----------------

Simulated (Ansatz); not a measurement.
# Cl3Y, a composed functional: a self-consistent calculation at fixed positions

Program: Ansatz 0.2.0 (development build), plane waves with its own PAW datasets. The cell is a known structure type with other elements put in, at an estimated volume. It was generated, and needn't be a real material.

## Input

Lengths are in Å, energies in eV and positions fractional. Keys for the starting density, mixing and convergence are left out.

----------------

▸ ASSIGNED TASK: Make an exact copy of the data above.

▸ SOLUTION:
Simulated (Ansatz); not a measurement.
# Cl3Y, a composed functional: a self-consistent calculation at fixed positions

Program: Ansatz 0.2.0 (development build), plane waves with its own PAW datasets. The cell is a known structure type with other elements put in, at an estimated volume. It was generated, and needn't be a real material.

## Input

Lengths are in Å, energies in eV and positions fractional. Keys for the starting density, mixing and convergence are left out.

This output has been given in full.